Start of Excerpted data

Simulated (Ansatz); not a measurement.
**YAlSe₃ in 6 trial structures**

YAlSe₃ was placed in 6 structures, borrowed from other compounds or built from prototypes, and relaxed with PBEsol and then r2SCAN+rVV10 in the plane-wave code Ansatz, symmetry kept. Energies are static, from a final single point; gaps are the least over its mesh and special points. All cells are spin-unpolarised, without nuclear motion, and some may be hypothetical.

End of Excerpted data

Work item: Transcribe the entries exactly.

Written response:
Simulated (Ansatz); not a measurement.
**YAlSe₃ in 6 trial structures**

YAlSe₃ was placed in 6 structures, borrowed from other compounds or built from prototypes, and relaxed with PBEsol and then r2SCAN+rVV10 in the plane-wave code Ansatz, symmetry kept. Energies are static, from a final single point; gaps are the least over its mesh and special points. All cells are spin-unpolarised, without nuclear motion, and some may be hypothetical.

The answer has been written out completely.